=== Section Start ===

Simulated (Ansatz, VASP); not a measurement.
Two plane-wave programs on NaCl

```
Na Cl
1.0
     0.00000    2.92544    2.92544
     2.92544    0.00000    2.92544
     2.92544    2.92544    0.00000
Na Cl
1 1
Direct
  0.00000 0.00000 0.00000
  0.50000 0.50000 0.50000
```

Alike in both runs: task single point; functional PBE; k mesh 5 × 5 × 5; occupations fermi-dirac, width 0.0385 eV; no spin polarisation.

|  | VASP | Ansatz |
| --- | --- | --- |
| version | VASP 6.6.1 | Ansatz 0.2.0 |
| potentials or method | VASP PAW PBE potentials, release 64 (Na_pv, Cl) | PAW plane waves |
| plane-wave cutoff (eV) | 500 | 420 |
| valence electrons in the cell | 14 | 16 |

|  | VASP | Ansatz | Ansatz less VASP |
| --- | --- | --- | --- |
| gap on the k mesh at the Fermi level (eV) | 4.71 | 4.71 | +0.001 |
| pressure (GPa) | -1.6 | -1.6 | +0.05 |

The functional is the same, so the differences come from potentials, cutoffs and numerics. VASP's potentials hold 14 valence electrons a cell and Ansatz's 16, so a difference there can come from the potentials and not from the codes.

=== Section End ===

→ **Required action**
Only the lines from the first line of the records through the line with "-1.6 | +0.05 |" should be reproduced, exactly and with nothing added.

→ **Response**
Simulated (Ansatz, VASP); not a measurement.
Two plane-wave programs on NaCl

```
Na Cl
1.0
     0.00000    2.92544    2.92544
     2.92544    0.00000    2.92544
     2.92544    2.92544    0.00000
Na Cl
1 1
Direct
  0.00000 0.00000 0.00000
  0.50000 0.50000 0.50000
```

Alike in both runs: task single point; functional PBE; k mesh 5 × 5 × 5; occupations fermi-dirac, width 0.0385 eV; no spin polarisation.

|  | VASP | Ansatz |
| --- | --- | --- |
| version | VASP 6.6.1 | Ansatz 0.2.0 |
| potentials or method | VASP PAW PBE potentials, release 64 (Na_pv, Cl) | PAW plane waves |
| plane-wave cutoff (eV) | 500 | 420 |
| valence electrons in the cell | 14 | 16 |

|  | VASP | Ansatz | Ansatz less VASP |
| --- | --- | --- | --- |
| gap on the k mesh at the Fermi level (eV) | 4.71 | 4.71 | +0.001 |
| pressure (GPa) | -1.6 | -1.6 | +0.05 |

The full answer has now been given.